TASK ITEM: Using the records below, give again exactly the lines from the line that contains "(hydrogen boron sulfide)**" through the line that contains "Program for the calculation: PySCF 2.14.0.", both ends included, and only those.

STUDY MATERIAL:
******************************
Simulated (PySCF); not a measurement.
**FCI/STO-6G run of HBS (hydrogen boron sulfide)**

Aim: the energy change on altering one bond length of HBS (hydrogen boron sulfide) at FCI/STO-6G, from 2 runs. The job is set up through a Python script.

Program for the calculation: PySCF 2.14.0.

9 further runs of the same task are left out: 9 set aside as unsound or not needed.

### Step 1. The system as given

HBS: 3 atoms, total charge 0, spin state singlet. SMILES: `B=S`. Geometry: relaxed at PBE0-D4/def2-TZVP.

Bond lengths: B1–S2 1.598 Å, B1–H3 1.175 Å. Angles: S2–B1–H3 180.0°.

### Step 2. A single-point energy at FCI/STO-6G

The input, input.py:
******************************

RESULT:
**FCI/STO-6G run of HBS (hydrogen boron sulfide)**

Aim: the energy change on altering one bond length of HBS (hydrogen boron sulfide) at FCI/STO-6G, from 2 runs. The job is set up through a Python script.

Program for the calculation: PySCF 2.14.0.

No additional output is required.